- Required action:
Give the records once more, exactly as they stand.

- Provided data:
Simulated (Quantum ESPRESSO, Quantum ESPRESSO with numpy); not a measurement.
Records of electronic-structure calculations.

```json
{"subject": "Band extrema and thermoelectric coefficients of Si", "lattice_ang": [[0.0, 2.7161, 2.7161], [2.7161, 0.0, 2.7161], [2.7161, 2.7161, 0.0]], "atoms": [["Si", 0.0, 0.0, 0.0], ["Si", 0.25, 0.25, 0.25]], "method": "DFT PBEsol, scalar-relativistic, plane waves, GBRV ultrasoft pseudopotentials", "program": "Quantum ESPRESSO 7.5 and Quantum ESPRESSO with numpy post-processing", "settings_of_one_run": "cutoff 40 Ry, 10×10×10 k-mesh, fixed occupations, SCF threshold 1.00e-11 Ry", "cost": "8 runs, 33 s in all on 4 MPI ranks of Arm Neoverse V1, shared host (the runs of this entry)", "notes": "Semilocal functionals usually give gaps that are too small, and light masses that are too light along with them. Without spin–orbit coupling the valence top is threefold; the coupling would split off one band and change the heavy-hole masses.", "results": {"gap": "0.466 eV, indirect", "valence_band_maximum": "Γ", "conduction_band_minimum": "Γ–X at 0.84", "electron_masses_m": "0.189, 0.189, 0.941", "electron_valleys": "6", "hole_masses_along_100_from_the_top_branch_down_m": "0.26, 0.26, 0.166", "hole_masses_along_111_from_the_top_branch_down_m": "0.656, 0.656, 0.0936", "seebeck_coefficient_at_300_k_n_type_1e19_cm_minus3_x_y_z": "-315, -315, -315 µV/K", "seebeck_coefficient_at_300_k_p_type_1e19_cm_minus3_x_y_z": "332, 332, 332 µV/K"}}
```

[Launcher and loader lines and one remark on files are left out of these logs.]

- Task answer:
Simulated (Quantum ESPRESSO, Quantum ESPRESSO with numpy); not a measurement.
Records of electronic-structure calculations.

```json
{"subject": "Band extrema and thermoelectric coefficients of Si", "lattice_ang": [[0.0, 2.7161, 2.7161], [2.7161, 0.0, 2.7161], [2.7161, 2.7161, 0.0]], "atoms": [["Si", 0.0, 0.0, 0.0], ["Si", 0.25, 0.25, 0.25]], "method": "DFT PBEsol, scalar-relativistic, plane waves, GBRV ultrasoft pseudopotentials", "program": "Quantum ESPRESSO 7.5 and Quantum ESPRESSO with numpy post-processing", "settings_of_one_run": "cutoff 40 Ry, 10×10×10 k-mesh, fixed occupations, SCF threshold 1.00e-11 Ry", "cost": "8 runs, 33 s in all on 4 MPI ranks of Arm Neoverse V1, shared host (the runs of this entry)", "notes": "Semilocal functionals usually give gaps that are too small, and light masses that are too light along with them. Without spin–orbit coupling the valence top is threefold; the coupling would split off one band and change the heavy-hole masses.", "results": {"gap": "0.466 eV, indirect", "valence_band_maximum": "Γ", "conduction_band_minimum": "Γ–X at 0.84", "electron_masses_m": "0.189, 0.189, 0.941", "electron_valleys": "6", "hole_masses_along_100_from_the_top_branch_down_m": "0.26, 0.26, 0.166", "hole_masses_along_111_from_the_top_branch_down_m": "0.656, 0.656, 0.0936", "seebeck_coefficient_at_300_k_n_type_1e19_cm_minus3_x_y_z": "-315, -315, -315 µV/K", "seebeck_coefficient_at_300_k_p_type_1e19_cm_minus3_x_y_z": "332, 332, 332 µV/K"}}
```

[Launcher and loader lines and one remark on files are left out of these logs.]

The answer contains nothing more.